═════ Information provided
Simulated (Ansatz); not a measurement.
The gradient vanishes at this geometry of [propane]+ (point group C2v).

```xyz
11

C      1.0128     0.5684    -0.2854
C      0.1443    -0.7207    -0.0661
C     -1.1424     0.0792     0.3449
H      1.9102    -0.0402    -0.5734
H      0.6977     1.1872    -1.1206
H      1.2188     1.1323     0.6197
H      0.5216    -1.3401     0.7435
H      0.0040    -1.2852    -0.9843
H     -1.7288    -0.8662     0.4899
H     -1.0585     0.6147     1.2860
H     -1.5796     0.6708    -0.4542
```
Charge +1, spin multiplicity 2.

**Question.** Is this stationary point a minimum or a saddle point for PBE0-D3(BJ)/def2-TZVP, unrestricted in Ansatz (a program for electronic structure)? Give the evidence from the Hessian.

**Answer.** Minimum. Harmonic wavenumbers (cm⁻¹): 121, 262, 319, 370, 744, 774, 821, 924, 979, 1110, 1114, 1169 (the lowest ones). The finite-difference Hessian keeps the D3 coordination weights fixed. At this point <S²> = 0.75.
══════════

Restate the whole listing word for word so that no line differs from the original.

Simulated (Ansatz); not a measurement.
The gradient vanishes at this geometry of [propane]+ (point group C2v).

```xyz
11

C      1.0128     0.5684    -0.2854
C      0.1443    -0.7207    -0.0661
C     -1.1424     0.0792     0.3449
H      1.9102    -0.0402    -0.5734
H      0.6977     1.1872    -1.1206
H      1.2188     1.1323     0.6197
H      0.5216    -1.3401     0.7435
H      0.0040    -1.2852    -0.9843
H     -1.7288    -0.8662     0.4899
H     -1.0585     0.6147     1.2860
H     -1.5796     0.6708    -0.4542
```
Charge +1, spin multiplicity 2.

**Question.** Is this stationary point a minimum or a saddle point for PBE0-D3(BJ)/def2-TZVP, unrestricted in Ansatz (a program for electronic structure)? Give the evidence from the Hessian.

**Answer.** Minimum. Harmonic wavenumbers (cm⁻¹): 121, 262, 319, 370, 744, 774, 821, 924, 979, 1110, 1114, 1169 (the lowest ones). The finite-difference Hessian keeps the D3 coordination weights fixed. At this point <S²> = 0.75.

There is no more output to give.